__GIVEN RECORDS__:
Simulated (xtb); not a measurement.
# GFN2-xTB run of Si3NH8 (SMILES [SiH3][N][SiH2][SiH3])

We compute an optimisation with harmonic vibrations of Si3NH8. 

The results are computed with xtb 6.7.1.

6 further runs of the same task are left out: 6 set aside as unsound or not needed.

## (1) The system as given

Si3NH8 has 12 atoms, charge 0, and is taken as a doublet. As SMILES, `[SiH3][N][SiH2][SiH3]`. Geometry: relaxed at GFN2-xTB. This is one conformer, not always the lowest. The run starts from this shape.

__ACTIVITY__: Retype, exactly and in full, the lines above from the one containing "We compute an" through the one containing "## (1) The system as given".

__EXERCISE OUTPUT__:
We compute an optimisation with harmonic vibrations of Si3NH8. 

The results are computed with xtb 6.7.1.

6 further runs of the same task are left out: 6 set aside as unsound or not needed.

## (1) The system as given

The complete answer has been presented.